━━━━━━━━━━━━━━━━━━━━━━━━━━━━━━

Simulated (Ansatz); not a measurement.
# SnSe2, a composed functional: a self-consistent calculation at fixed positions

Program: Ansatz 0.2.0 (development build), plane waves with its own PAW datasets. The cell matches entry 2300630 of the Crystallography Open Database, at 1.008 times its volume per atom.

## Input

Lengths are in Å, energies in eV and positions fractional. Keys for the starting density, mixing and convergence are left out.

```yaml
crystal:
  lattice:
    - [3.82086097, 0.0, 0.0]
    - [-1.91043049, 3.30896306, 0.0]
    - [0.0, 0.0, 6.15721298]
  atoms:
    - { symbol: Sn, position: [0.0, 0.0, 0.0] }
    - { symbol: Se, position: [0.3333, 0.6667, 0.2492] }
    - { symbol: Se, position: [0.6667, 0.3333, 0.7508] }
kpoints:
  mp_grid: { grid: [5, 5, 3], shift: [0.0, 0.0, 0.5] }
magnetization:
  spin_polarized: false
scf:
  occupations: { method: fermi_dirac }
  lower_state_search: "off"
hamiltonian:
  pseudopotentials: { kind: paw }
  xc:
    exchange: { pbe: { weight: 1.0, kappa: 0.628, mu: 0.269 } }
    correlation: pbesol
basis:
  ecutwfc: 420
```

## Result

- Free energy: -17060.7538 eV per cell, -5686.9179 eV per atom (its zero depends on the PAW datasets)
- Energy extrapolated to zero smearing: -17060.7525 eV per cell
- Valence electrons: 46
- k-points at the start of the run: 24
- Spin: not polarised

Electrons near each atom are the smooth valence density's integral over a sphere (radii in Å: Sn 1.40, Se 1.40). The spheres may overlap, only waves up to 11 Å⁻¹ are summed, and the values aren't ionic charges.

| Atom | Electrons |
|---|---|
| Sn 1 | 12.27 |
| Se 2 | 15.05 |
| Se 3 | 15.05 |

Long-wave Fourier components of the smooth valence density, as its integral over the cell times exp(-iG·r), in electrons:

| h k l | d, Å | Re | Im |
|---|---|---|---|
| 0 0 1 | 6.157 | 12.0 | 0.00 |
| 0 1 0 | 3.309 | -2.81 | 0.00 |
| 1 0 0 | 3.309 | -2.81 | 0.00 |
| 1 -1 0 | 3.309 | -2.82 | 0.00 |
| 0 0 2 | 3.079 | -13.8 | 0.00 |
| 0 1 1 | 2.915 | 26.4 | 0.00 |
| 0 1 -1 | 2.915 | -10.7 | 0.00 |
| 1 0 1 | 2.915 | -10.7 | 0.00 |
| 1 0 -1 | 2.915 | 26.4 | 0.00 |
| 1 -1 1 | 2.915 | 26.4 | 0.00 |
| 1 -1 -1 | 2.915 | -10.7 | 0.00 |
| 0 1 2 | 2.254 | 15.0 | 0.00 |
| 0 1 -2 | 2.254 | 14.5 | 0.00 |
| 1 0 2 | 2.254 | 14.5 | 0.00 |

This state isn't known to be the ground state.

━━━━━━━━━━━━━━━━━━━━━━━━━━━━━━

▶ **Task item**:
Everything from the first line of the records through the line holding "3 | 15.05 |" is to be transcribed exactly; leave out all other lines.

▶ **Reply**:
Simulated (Ansatz); not a measurement.
# SnSe2, a composed functional: a self-consistent calculation at fixed positions

Program: Ansatz 0.2.0 (development build), plane waves with its own PAW datasets. The cell matches entry 2300630 of the Crystallography Open Database, at 1.008 times its volume per atom.

## Input

Lengths are in Å, energies in eV and positions fractional. Keys for the starting density, mixing and convergence are left out.

```yaml
crystal:
  lattice:
    - [3.82086097, 0.0, 0.0]
    - [-1.91043049, 3.30896306, 0.0]
    - [0.0, 0.0, 6.15721298]
  atoms:
    - { symbol: Sn, position: [0.0, 0.0, 0.0] }
    - { symbol: Se, position: [0.3333, 0.6667, 0.2492] }
    - { symbol: Se, position: [0.6667, 0.3333, 0.7508] }
kpoints:
  mp_grid: { grid: [5, 5, 3], shift: [0.0, 0.0, 0.5] }
magnetization:
  spin_polarized: false
scf:
  occupations: { method: fermi_dirac }
  lower_state_search: "off"
hamiltonian:
  pseudopotentials: { kind: paw }
  xc:
    exchange: { pbe: { weight: 1.0, kappa: 0.628, mu: 0.269 } }
    correlation: pbesol
basis:
  ecutwfc: 420
```

## Result

- Free energy: -17060.7538 eV per cell, -5686.9179 eV per atom (its zero depends on the PAW datasets)
- Energy extrapolated to zero smearing: -17060.7525 eV per cell
- Valence electrons: 46
- k-points at the start of the run: 24
- Spin: not polarised

Electrons near each atom are the smooth valence density's integral over a sphere (radii in Å: Sn 1.40, Se 1.40). The spheres may overlap, only waves up to 11 Å⁻¹ are summed, and the values aren't ionic charges.

| Atom | Electrons |
|---|---|
| Sn 1 | 12.27 |
| Se 2 | 15.05 |
| Se 3 | 15.05 |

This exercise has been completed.